++++
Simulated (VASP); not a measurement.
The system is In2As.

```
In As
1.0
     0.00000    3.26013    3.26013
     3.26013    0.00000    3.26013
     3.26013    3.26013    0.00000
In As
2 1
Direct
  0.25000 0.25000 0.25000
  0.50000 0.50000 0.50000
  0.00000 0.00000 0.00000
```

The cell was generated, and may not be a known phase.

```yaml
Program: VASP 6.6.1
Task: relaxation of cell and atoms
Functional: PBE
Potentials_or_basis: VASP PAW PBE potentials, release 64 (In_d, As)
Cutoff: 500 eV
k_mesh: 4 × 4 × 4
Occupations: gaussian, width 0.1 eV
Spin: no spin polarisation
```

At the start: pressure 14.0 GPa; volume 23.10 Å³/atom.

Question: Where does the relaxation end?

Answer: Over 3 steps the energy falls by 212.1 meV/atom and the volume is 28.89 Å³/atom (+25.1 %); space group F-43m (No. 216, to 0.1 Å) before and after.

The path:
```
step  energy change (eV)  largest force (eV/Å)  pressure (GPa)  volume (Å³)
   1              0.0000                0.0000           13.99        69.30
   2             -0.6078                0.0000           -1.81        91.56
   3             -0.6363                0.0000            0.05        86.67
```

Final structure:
++++

▶ Work instruction: Give back the entire listing exactly as it was written.

▶ Answer area:
Simulated (VASP); not a measurement.
The system is In2As.

```
In As
1.0
     0.00000    3.26013    3.26013
     3.26013    0.00000    3.26013
     3.26013    3.26013    0.00000
In As
2 1
Direct
  0.25000 0.25000 0.25000
  0.50000 0.50000 0.50000
  0.00000 0.00000 0.00000
```

The cell was generated, and may not be a known phase.

```yaml
Program: VASP 6.6.1
Task: relaxation of cell and atoms
Functional: PBE
Potentials_or_basis: VASP PAW PBE potentials, release 64 (In_d, As)
Cutoff: 500 eV
k_mesh: 4 × 4 × 4
Occupations: gaussian, width 0.1 eV
Spin: no spin polarisation
```

At the start: pressure 14.0 GPa; volume 23.10 Å³/atom.

Question: Where does the relaxation end?

Answer: Over 3 steps the energy falls by 212.1 meV/atom and the volume is 28.89 Å³/atom (+25.1 %); space group F-43m (No. 216, to 0.1 Å) before and after.

The path:
```
step  energy change (eV)  largest force (eV/Å)  pressure (GPa)  volume (Å³)
   1              0.0000                0.0000           13.99        69.30
   2             -0.6078                0.0000           -1.81        91.56
   3             -0.6363                0.0000            0.05        86.67
```

Final structure:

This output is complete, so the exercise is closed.